....
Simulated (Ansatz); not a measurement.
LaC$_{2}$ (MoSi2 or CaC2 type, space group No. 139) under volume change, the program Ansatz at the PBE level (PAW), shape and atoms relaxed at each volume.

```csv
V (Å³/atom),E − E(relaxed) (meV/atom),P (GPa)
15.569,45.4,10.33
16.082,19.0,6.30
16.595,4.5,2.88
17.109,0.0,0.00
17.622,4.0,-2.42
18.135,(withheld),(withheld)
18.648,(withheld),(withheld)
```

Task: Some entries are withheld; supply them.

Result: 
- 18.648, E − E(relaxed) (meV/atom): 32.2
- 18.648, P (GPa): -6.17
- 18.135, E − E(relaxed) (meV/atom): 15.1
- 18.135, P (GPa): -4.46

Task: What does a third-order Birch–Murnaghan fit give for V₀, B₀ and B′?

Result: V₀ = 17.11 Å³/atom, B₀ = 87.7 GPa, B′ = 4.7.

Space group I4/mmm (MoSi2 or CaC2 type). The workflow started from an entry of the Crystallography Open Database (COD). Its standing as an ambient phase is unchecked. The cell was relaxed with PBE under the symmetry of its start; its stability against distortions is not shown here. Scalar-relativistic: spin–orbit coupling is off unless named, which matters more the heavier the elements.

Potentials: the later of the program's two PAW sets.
....

WORK REQUEST:
Where the listing above has a line with "- 18.135, E − E(relaxed) (meV/atom): 15.1", start there, and output every line exactly through the line with "Space group I4/mmm", which is also included.

SOLUTION:
- 18.135, E − E(relaxed) (meV/atom): 15.1
- 18.135, P (GPa): -4.46

Task: What does a third-order Birch–Murnaghan fit give for V₀, B₀ and B′?

Result: V₀ = 17.11 Å³/atom, B₀ = 87.7 GPa, B′ = 4.7.

Space group I4/mmm (MoSi2 or CaC2 type). The workflow started from an entry of the Crystallography Open Database (COD). Its standing as an ambient phase is unchecked. The cell was relaxed with PBE under the symmetry of its start; its stability against distortions is not shown here. Scalar-relativistic: spin–orbit coupling is off unless named, which matters more the heavier the elements.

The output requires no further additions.